_RECORDS SHOWN_
====

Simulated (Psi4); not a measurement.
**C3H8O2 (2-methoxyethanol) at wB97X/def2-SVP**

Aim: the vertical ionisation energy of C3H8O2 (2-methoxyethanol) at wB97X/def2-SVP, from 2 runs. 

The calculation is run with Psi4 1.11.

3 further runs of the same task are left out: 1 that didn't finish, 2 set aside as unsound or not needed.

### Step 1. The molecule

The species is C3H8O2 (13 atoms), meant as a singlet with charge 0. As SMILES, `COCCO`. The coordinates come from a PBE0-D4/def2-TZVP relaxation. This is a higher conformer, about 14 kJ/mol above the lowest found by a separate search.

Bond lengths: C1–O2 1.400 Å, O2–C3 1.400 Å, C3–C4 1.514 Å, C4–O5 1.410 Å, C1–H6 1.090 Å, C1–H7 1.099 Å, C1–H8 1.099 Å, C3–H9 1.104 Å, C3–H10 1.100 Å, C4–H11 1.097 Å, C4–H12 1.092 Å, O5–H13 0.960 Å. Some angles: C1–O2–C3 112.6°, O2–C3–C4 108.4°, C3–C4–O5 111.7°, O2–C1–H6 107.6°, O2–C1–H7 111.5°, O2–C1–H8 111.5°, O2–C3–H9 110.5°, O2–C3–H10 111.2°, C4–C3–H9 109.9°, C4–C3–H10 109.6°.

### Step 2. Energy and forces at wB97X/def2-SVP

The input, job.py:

====

_ACTION ITEM_
Output all of the listing exactly as written.

_RESPONSE_
Simulated (Psi4); not a measurement.
**C3H8O2 (2-methoxyethanol) at wB97X/def2-SVP**

Aim: the vertical ionisation energy of C3H8O2 (2-methoxyethanol) at wB97X/def2-SVP, from 2 runs. 

The calculation is run with Psi4 1.11.

3 further runs of the same task are left out: 1 that didn't finish, 2 set aside as unsound or not needed.

### Step 1. The molecule

The species is C3H8O2 (13 atoms), meant as a singlet with charge 0. As SMILES, `COCCO`. The coordinates come from a PBE0-D4/def2-TZVP relaxation. This is a higher conformer, about 14 kJ/mol above the lowest found by a separate search.

Bond lengths: C1–O2 1.400 Å, O2–C3 1.400 Å, C3–C4 1.514 Å, C4–O5 1.410 Å, C1–H6 1.090 Å, C1–H7 1.099 Å, C1–H8 1.099 Å, C3–H9 1.104 Å, C3–H10 1.100 Å, C4–H11 1.097 Å, C4–H12 1.092 Å, O5–H13 0.960 Å. Some angles: C1–O2–C3 112.6°, O2–C3–C4 108.4°, C3–C4–O5 111.7°, O2–C1–H6 107.6°, O2–C1–H7 111.5°, O2–C1–H8 111.5°, O2–C3–H9 110.5°, O2–C3–H10 111.2°, C4–C3–H9 109.9°, C4–C3–H10 109.6°.

### Step 2. Energy and forces at wB97X/def2-SVP

The input, job.py:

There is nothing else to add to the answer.